**Task item:** Each line of the listing should be reproduced exactly.

**Recorded data:**
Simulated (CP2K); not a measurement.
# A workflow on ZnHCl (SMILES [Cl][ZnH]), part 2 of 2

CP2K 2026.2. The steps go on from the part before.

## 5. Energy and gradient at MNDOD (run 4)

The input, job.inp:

**Solution:**
Simulated (CP2K); not a measurement.
# A workflow on ZnHCl (SMILES [Cl][ZnH]), part 2 of 2

CP2K 2026.2. The steps go on from the part before.

## 5. Energy and gradient at MNDOD (run 4)

The input, job.inp:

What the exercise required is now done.